- ASSIGNED TASK: Nothing in the listing below should change; retype it as is.

- GIVEN ENTRIES:
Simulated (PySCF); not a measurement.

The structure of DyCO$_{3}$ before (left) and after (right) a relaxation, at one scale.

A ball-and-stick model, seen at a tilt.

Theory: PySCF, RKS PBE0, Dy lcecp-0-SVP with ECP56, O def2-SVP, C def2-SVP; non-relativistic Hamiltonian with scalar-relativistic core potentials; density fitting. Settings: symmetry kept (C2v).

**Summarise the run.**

- RESPONSE:
Simulated (PySCF); not a measurement.

The structure of DyCO$_{3}$ before (left) and after (right) a relaxation, at one scale.

A ball-and-stick model, seen at a tilt.

Theory: PySCF, RKS PBE0, Dy lcecp-0-SVP with ECP56, O def2-SVP, C def2-SVP; non-relativistic Hamiltonian with scalar-relativistic core potentials; density fitting. Settings: symmetry kept (C2v).

**Summarise the run.**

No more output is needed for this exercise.